*Study material:*
============================================================

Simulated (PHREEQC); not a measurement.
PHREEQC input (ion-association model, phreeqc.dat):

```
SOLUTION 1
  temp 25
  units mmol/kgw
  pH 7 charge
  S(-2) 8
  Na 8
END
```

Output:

============================================================

*Brief:* Print the listing exactly. Every line must match.

*Answer space:*
Simulated (PHREEQC); not a measurement.
PHREEQC input (ion-association model, phreeqc.dat):

```
SOLUTION 1
  temp 25
  units mmol/kgw
  pH 7 charge
  S(-2) 8
  Na 8
END
```

Output:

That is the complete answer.